Material supplied
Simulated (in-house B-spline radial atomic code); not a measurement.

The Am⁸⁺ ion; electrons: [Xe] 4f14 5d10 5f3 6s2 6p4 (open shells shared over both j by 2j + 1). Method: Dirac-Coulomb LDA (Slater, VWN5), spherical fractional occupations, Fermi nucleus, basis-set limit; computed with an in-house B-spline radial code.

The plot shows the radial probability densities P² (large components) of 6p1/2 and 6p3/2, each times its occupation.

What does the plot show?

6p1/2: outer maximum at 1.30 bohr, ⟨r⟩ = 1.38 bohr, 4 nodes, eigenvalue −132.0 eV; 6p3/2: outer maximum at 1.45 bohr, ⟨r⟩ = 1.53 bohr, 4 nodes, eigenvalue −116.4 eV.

Work task
Word for word, reproduce the listing from its first line through the line that has "The Am⁸⁺ ion;" in it, and go no further.

Answer space
Simulated (in-house B-spline radial atomic code); not a measurement.

The Am⁸⁺ ion; electrons: [Xe] 4f14 5d10 5f3 6s2 6p4 (open shells shared over both j by 2j + 1). Method: Dirac-Coulomb LDA (Slater, VWN5), spherical fractional occupations, Fermi nucleus, basis-set limit; computed with an in-house B-spline radial code.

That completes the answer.